* [BRIEF] Please reproduce the data below exactly, from the first line through the line containing "What is the", and leave every later line out.

* [DATA EXTRACT]
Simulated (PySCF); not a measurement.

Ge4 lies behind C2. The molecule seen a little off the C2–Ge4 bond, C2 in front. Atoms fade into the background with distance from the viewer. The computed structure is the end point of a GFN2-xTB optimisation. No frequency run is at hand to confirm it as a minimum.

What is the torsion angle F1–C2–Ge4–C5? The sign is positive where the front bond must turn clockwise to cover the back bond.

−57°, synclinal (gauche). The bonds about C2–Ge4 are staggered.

* [EXERCISE SOLUTION]
Simulated (PySCF); not a measurement.

Ge4 lies behind C2. The molecule seen a little off the C2–Ge4 bond, C2 in front. Atoms fade into the background with distance from the viewer. The computed structure is the end point of a GFN2-xTB optimisation. No frequency run is at hand to confirm it as a minimum.

What is the torsion angle F1–C2–Ge4–C5? The sign is positive where the front bond must turn clockwise to cover the back bond.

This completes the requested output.